━━━━━━━━━━

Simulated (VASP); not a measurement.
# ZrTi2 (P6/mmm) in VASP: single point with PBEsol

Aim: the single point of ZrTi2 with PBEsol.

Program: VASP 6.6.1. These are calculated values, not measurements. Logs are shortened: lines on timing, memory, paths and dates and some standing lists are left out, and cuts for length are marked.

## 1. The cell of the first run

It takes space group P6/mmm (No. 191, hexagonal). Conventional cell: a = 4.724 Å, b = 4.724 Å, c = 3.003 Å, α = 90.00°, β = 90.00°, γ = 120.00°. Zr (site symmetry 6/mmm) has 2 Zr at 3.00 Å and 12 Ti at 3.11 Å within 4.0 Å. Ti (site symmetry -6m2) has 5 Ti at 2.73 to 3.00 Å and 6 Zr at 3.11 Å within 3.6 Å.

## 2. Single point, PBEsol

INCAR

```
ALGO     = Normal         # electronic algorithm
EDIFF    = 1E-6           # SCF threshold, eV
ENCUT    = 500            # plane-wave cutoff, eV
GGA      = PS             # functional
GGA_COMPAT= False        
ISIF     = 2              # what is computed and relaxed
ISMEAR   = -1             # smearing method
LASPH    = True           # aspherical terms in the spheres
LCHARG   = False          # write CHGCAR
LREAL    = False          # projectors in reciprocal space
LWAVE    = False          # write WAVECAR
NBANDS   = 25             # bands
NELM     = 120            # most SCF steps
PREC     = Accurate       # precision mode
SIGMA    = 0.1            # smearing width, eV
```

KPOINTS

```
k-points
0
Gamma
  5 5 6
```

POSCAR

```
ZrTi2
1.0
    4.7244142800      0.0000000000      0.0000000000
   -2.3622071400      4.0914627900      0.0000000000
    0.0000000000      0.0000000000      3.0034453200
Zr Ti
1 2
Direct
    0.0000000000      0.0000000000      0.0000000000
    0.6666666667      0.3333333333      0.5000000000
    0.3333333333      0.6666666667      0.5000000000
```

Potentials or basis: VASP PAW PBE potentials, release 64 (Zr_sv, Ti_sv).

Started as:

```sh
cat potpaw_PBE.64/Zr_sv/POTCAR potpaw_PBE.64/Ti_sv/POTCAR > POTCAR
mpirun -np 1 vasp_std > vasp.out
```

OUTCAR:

━━━━━━━━━━

REQUIREMENT » Wherever the line holding "# ZrTi2 (P6/mmm)" falls in the entries above, copy exactly from it through the line holding "## 1. The cell of the first run", inclusive, and add nothing.

TASK RESPONSE »
# ZrTi2 (P6/mmm) in VASP: single point with PBEsol

Aim: the single point of ZrTi2 with PBEsol.

Program: VASP 6.6.1. These are calculated values, not measurements. Logs are shortened: lines on timing, memory, paths and dates and some standing lists are left out, and cuts for length are marked.

## 1. The cell of the first run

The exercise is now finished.